**Work instruction**.
When the line containing "## Step 1: The cell of the first run" is reached, include it and end there; set down verbatim every line before it, starting at the top of the records.

**Material provided**.
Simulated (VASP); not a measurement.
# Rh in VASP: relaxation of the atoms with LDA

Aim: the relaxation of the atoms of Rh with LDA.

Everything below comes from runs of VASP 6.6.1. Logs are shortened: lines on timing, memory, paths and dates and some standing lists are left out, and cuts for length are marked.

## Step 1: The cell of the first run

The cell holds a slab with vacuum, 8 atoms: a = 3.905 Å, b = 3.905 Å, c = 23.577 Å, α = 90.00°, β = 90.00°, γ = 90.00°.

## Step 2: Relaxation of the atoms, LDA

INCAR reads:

**Expected answer**.
Simulated (VASP); not a measurement.
# Rh in VASP: relaxation of the atoms with LDA

Aim: the relaxation of the atoms of Rh with LDA.

Everything below comes from runs of VASP 6.6.1. Logs are shortened: lines on timing, memory, paths and dates and some standing lists are left out, and cuts for length are marked.

## Step 1: The cell of the first run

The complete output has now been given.